Supplied data.
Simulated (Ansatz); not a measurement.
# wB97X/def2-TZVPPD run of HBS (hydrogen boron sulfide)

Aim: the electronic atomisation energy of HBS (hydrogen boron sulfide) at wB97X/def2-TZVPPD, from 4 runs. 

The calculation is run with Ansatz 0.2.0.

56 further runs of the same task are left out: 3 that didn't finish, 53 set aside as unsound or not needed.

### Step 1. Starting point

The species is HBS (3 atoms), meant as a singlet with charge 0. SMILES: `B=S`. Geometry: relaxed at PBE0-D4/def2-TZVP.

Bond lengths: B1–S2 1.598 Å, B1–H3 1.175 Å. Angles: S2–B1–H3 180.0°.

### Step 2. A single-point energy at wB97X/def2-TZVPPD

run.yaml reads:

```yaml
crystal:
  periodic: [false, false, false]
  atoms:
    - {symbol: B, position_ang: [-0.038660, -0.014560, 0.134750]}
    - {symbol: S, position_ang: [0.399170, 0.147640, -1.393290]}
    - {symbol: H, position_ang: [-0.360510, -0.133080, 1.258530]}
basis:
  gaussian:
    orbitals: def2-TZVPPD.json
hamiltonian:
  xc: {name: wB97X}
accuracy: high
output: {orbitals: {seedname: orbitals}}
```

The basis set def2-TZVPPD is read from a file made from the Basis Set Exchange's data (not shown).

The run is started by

Work request.
From the first line to the last, return the data exactly as written.

Written answer.
Simulated (Ansatz); not a measurement.
# wB97X/def2-TZVPPD run of HBS (hydrogen boron sulfide)

Aim: the electronic atomisation energy of HBS (hydrogen boron sulfide) at wB97X/def2-TZVPPD, from 4 runs. 

The calculation is run with Ansatz 0.2.0.

56 further runs of the same task are left out: 3 that didn't finish, 53 set aside as unsound or not needed.

### Step 1. Starting point

The species is HBS (3 atoms), meant as a singlet with charge 0. SMILES: `B=S`. Geometry: relaxed at PBE0-D4/def2-TZVP.

Bond lengths: B1–S2 1.598 Å, B1–H3 1.175 Å. Angles: S2–B1–H3 180.0°.

### Step 2. A single-point energy at wB97X/def2-TZVPPD

run.yaml reads:

```yaml
crystal:
  periodic: [false, false, false]
  atoms:
    - {symbol: B, position_ang: [-0.038660, -0.014560, 0.134750]}
    - {symbol: S, position_ang: [0.399170, 0.147640, -1.393290]}
    - {symbol: H, position_ang: [-0.360510, -0.133080, 1.258530]}
basis:
  gaussian:
    orbitals: def2-TZVPPD.json
hamiltonian:
  xc: {name: wB97X}
accuracy: high
output: {orbitals: {seedname: orbitals}}
```

The basis set def2-TZVPPD is read from a file made from the Basis Set Exchange's data (not shown).

The run is started by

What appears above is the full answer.